***

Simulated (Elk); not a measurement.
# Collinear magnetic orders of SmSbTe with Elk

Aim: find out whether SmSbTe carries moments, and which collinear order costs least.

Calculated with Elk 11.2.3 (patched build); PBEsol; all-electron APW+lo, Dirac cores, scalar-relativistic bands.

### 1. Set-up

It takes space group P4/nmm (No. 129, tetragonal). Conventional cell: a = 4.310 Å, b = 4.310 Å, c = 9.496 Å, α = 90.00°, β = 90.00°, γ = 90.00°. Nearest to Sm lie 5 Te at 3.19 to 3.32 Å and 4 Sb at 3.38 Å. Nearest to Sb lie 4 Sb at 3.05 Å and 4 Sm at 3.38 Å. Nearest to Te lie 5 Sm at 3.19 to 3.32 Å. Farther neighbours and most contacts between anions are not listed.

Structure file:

***

Assigned task:
Word for word, give back all of the records.

Problem solution:
Simulated (Elk); not a measurement.
# Collinear magnetic orders of SmSbTe with Elk

Aim: find out whether SmSbTe carries moments, and which collinear order costs least.

Calculated with Elk 11.2.3 (patched build); PBEsol; all-electron APW+lo, Dirac cores, scalar-relativistic bands.

### 1. Set-up

It takes space group P4/nmm (No. 129, tetragonal). Conventional cell: a = 4.310 Å, b = 4.310 Å, c = 9.496 Å, α = 90.00°, β = 90.00°, γ = 90.00°. Nearest to Sm lie 5 Te at 3.19 to 3.32 Å and 4 Sb at 3.38 Å. Nearest to Sb lie 4 Sb at 3.05 Å and 4 Sm at 3.38 Å. Nearest to Te lie 5 Sm at 3.19 to 3.32 Å. Farther neighbours and most contacts between anions are not listed.

Structure file:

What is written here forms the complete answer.